[[ Exercise data, beginning ]]

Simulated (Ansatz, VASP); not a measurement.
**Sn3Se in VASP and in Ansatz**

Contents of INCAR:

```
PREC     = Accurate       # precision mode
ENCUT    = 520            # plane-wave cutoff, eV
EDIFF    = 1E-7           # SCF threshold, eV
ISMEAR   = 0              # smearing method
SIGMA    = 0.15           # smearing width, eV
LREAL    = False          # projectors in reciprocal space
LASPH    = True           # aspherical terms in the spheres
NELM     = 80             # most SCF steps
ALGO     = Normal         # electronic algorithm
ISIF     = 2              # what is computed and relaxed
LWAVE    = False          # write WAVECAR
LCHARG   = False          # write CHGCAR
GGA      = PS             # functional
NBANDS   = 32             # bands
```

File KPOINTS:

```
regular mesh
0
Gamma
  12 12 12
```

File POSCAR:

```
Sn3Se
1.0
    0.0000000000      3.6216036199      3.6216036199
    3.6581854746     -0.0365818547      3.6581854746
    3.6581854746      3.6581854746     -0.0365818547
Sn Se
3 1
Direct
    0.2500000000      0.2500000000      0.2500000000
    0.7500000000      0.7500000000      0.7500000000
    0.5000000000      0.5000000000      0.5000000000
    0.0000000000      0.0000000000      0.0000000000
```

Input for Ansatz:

[[ Exercise data, end ]]

- Work instruction
Copy out the whole listing, word for word.

- Written answer
Simulated (Ansatz, VASP); not a measurement.
**Sn3Se in VASP and in Ansatz**

Contents of INCAR:

```
PREC     = Accurate       # precision mode
ENCUT    = 520            # plane-wave cutoff, eV
EDIFF    = 1E-7           # SCF threshold, eV
ISMEAR   = 0              # smearing method
SIGMA    = 0.15           # smearing width, eV
LREAL    = False          # projectors in reciprocal space
LASPH    = True           # aspherical terms in the spheres
NELM     = 80             # most SCF steps
ALGO     = Normal         # electronic algorithm
ISIF     = 2              # what is computed and relaxed
LWAVE    = False          # write WAVECAR
LCHARG   = False          # write CHGCAR
GGA      = PS             # functional
NBANDS   = 32             # bands
```

File KPOINTS:

```
regular mesh
0
Gamma
  12 12 12
```

File POSCAR:

```
Sn3Se
1.0
    0.0000000000      3.6216036199      3.6216036199
    3.6581854746     -0.0365818547      3.6581854746
    3.6581854746      3.6581854746     -0.0365818547
Sn Se
3 1
Direct
    0.2500000000      0.2500000000      0.2500000000
    0.7500000000      0.7500000000      0.7500000000
    0.5000000000      0.5000000000      0.5000000000
    0.0000000000      0.0000000000      0.0000000000
```

Input for Ansatz:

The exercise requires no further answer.